▶ **Supplied information**:
────
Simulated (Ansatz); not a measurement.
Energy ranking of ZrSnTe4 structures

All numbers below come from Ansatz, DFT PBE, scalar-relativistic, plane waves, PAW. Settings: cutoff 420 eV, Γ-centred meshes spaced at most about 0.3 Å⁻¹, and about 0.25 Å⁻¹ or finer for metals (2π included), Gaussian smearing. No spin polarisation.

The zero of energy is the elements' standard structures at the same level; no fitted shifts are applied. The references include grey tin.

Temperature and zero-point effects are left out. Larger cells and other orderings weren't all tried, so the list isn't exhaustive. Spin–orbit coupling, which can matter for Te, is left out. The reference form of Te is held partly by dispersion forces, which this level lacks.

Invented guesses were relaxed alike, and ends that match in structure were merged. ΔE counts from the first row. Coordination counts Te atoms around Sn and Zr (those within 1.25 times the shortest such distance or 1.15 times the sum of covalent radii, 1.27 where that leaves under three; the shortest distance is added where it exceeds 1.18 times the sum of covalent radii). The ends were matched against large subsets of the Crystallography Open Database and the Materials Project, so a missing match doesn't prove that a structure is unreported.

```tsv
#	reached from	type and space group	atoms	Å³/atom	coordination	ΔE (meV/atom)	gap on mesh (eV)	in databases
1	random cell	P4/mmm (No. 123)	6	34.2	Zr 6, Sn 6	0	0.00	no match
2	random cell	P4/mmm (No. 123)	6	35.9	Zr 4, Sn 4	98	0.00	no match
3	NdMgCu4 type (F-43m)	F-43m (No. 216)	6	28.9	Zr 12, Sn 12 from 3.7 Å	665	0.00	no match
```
────

▶ **Brief**: Transcribe only, please, the lines from the first line of the records through the line with "Energy ranking of ZrSnTe4 structures". Both of those lines are included.

▶ **Written reply**:
Simulated (Ansatz); not a measurement.
Energy ranking of ZrSnTe4 structures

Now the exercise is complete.